[WORK ITEM]: The answer must be an exact transcription of all the records below.

[DATA EXTRACT]:
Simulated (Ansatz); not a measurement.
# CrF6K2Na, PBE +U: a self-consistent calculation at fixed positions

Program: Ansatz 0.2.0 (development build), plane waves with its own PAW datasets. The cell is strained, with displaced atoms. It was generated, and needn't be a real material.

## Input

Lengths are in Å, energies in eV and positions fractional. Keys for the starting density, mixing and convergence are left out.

[RESPONSE BOX]:
Simulated (Ansatz); not a measurement.
# CrF6K2Na, PBE +U: a self-consistent calculation at fixed positions

Program: Ansatz 0.2.0 (development build), plane waves with its own PAW datasets. The cell is strained, with displaced atoms. It was generated, and needn't be a real material.

## Input

Lengths are in Å, energies in eV and positions fractional. Keys for the starting density, mixing and convergence are left out.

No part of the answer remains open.